§

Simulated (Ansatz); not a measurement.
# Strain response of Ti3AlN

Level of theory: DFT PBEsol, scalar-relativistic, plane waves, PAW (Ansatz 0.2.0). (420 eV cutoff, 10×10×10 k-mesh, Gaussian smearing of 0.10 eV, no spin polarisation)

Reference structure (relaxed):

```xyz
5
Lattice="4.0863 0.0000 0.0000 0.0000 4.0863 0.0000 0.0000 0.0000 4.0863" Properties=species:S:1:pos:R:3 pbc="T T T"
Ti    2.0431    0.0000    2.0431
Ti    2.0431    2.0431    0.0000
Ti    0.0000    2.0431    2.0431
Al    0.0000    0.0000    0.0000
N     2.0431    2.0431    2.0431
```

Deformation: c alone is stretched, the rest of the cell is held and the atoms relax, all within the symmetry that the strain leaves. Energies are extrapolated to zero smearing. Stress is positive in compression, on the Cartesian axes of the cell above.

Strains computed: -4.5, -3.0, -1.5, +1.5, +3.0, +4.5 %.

§

> [Task item]
Copy out the range of lines above starting at the line with "Level of theory: DFT" and ending at the line with "Deformation: c alone", exactly and including both.

> [Answer section]
Level of theory: DFT PBEsol, scalar-relativistic, plane waves, PAW (Ansatz 0.2.0). (420 eV cutoff, 10×10×10 k-mesh, Gaussian smearing of 0.10 eV, no spin polarisation)

Reference structure (relaxed):

```xyz
5
Lattice="4.0863 0.0000 0.0000 0.0000 4.0863 0.0000 0.0000 0.0000 4.0863" Properties=species:S:1:pos:R:3 pbc="T T T"
Ti    2.0431    0.0000    2.0431
Ti    2.0431    2.0431    0.0000
Ti    0.0000    2.0431    2.0431
Al    0.0000    0.0000    0.0000
N     2.0431    2.0431    2.0431
```

Deformation: c alone is stretched, the rest of the cell is held and the atoms relax, all within the symmetry that the strain leaves. Energies are extrapolated to zero smearing. Stress is positive in compression, on the Cartesian axes of the cell above.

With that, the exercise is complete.